# [Data]
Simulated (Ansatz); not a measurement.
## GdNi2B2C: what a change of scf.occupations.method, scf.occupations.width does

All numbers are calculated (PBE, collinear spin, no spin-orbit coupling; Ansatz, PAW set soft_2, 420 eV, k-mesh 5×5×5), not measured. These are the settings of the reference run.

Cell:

# [Work request]
Please repeat the material above word for word.

# [Answer box]
Simulated (Ansatz); not a measurement.
## GdNi2B2C: what a change of scf.occupations.method, scf.occupations.width does

All numbers are calculated (PBE, collinear spin, no spin-orbit coupling; Ansatz, PAW set soft_2, 420 eV, k-mesh 5×5×5), not measured. These are the settings of the reference run.

Cell:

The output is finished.